** DATA follows **
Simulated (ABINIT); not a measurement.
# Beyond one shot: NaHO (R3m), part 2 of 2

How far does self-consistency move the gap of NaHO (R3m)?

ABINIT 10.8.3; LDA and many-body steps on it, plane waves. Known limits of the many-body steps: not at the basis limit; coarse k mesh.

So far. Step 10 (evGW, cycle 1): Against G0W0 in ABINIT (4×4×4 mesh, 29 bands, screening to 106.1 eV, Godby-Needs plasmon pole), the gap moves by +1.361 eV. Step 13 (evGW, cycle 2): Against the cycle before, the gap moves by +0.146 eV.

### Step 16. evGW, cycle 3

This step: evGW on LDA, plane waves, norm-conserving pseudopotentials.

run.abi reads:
** End of DATA **

**ACTION ITEM:** Give back every line of the data exactly as it was written.

**ANSWER BOX:**
Simulated (ABINIT); not a measurement.
# Beyond one shot: NaHO (R3m), part 2 of 2

How far does self-consistency move the gap of NaHO (R3m)?

ABINIT 10.8.3; LDA and many-body steps on it, plane waves. Known limits of the many-body steps: not at the basis limit; coarse k mesh.

So far. Step 10 (evGW, cycle 1): Against G0W0 in ABINIT (4×4×4 mesh, 29 bands, screening to 106.1 eV, Godby-Needs plasmon pole), the gap moves by +1.361 eV. Step 13 (evGW, cycle 2): Against the cycle before, the gap moves by +0.146 eV.

### Step 16. evGW, cycle 3

This step: evGW on LDA, plane waves, norm-conserving pseudopotentials.

run.abi reads:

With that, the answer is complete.